# WORK REQUEST
In the entries below, which lines run from the one containing "### Cell and energy" to the one containing "The cell is"? Copy exactly those lines, ends included, and no others.

# SUPPLIED INFORMATION
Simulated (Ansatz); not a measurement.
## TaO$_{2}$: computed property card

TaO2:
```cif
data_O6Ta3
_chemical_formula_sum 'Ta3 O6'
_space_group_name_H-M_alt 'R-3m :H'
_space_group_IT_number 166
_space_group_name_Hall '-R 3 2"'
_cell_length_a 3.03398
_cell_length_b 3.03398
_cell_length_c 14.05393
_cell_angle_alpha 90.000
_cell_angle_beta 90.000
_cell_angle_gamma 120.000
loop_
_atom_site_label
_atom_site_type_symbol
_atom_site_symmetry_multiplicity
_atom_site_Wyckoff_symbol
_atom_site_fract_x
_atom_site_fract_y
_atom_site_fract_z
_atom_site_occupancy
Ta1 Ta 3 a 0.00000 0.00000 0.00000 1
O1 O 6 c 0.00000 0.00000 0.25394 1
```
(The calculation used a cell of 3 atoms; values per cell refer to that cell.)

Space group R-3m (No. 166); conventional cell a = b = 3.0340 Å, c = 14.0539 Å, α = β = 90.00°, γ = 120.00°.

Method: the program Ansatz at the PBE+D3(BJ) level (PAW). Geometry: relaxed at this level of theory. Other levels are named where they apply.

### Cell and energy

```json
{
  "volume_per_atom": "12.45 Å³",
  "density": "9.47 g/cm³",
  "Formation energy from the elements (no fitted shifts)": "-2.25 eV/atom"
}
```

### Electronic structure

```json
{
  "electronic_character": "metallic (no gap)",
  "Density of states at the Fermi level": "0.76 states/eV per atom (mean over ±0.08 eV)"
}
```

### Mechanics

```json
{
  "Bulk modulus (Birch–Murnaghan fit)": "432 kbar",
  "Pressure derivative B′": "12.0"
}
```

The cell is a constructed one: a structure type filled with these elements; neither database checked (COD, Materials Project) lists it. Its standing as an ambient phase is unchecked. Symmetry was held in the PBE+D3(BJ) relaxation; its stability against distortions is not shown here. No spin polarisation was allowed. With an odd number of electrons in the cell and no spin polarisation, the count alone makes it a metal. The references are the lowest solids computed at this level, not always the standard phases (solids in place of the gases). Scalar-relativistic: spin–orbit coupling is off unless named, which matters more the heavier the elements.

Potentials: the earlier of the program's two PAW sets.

# WRITTEN REPLY
### Cell and energy

```json
{
  "volume_per_atom": "12.45 Å³",
  "density": "9.47 g/cm³",
  "Formation energy from the elements (no fitted shifts)": "-2.25 eV/atom"
}
```

### Electronic structure

```json
{
  "electronic_character": "metallic (no gap)",
  "Density of states at the Fermi level": "0.76 states/eV per atom (mean over ±0.08 eV)"
}
```

### Mechanics

```json
{
  "Bulk modulus (Birch–Murnaghan fit)": "432 kbar",
  "Pressure derivative B′": "12.0"
}
```

The cell is a constructed one: a structure type filled with these elements; neither database checked (COD, Materials Project) lists it. Its standing as an ambient phase is unchecked. Symmetry was held in the PBE+D3(BJ) relaxation; its stability against distortions is not shown here. No spin polarisation was allowed. With an odd number of electrons in the cell and no spin polarisation, the count alone makes it a metal. The references are the lowest solids computed at this level, not always the standard phases (solids in place of the gases). Scalar-relativistic: spin–orbit coupling is off unless named, which matters more the heavier the elements.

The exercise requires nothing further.